(Information provided):
__________

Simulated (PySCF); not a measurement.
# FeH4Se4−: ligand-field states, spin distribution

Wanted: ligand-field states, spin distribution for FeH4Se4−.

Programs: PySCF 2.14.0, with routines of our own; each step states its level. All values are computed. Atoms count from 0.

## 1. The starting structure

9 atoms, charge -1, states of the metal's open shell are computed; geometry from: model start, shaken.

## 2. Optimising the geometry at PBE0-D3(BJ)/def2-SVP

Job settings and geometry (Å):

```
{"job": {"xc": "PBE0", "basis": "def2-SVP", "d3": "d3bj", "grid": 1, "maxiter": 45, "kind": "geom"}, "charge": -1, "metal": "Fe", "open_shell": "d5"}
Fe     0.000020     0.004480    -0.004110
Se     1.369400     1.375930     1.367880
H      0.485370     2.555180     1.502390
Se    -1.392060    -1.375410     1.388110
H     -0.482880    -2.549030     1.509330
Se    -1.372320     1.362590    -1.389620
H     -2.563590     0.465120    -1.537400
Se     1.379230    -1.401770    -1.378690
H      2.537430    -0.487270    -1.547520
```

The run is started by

__________

(Work task): Could you restate the records above word for word?

(Your response):
Simulated (PySCF); not a measurement.
# FeH4Se4−: ligand-field states, spin distribution

Wanted: ligand-field states, spin distribution for FeH4Se4−.

Programs: PySCF 2.14.0, with routines of our own; each step states its level. All values are computed. Atoms count from 0.

## 1. The starting structure

9 atoms, charge -1, states of the metal's open shell are computed; geometry from: model start, shaken.

## 2. Optimising the geometry at PBE0-D3(BJ)/def2-SVP

Job settings and geometry (Å):

```
{"job": {"xc": "PBE0", "basis": "def2-SVP", "d3": "d3bj", "grid": 1, "maxiter": 45, "kind": "geom"}, "charge": -1, "metal": "Fe", "open_shell": "d5"}
Fe     0.000020     0.004480    -0.004110
Se     1.369400     1.375930     1.367880
H      0.485370     2.555180     1.502390
Se    -1.392060    -1.375410     1.388110
H     -0.482880    -2.549030     1.509330
Se    -1.372320     1.362590    -1.389620
H     -2.563590     0.465120    -1.537400
Se     1.379230    -1.401770    -1.378690
H      2.537430    -0.487270    -1.547520
```

The run is started by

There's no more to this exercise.